** Opening SOURCE MATERIAL block **

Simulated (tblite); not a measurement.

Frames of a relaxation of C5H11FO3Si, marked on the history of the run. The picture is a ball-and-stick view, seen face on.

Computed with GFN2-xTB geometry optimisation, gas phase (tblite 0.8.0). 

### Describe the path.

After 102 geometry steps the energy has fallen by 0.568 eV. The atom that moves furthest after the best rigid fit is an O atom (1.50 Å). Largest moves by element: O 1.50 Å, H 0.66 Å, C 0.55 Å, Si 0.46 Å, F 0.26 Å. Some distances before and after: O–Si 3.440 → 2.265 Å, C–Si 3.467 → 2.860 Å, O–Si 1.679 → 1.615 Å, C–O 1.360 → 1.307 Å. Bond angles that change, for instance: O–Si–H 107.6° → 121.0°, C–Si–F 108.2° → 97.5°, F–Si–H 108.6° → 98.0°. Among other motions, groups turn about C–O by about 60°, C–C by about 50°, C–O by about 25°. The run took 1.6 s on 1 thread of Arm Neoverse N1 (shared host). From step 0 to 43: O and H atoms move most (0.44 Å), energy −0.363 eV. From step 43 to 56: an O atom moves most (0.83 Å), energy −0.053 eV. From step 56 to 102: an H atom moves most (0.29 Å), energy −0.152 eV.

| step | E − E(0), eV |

** Closing SOURCE MATERIAL block **

§ **BRIEF**: Print, unaltered, every line from the beginning of the material down to the line with "### Describe the path.".

§ **ANSWER SPACE**:
Simulated (tblite); not a measurement.

Frames of a relaxation of C5H11FO3Si, marked on the history of the run. The picture is a ball-and-stick view, seen face on.

Computed with GFN2-xTB geometry optimisation, gas phase (tblite 0.8.0). 

### Describe the path.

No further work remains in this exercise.